§ Source data
%%

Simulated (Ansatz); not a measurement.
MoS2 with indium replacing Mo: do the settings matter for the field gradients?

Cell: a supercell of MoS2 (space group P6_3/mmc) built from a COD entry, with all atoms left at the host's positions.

%%

§ Required action
In full and without alteration, write out the data above.

§ Task solution
Simulated (Ansatz); not a measurement.
MoS2 with indium replacing Mo: do the settings matter for the field gradients?

Cell: a supercell of MoS2 (space group P6_3/mmc) built from a COD entry, with all atoms left at the host's positions.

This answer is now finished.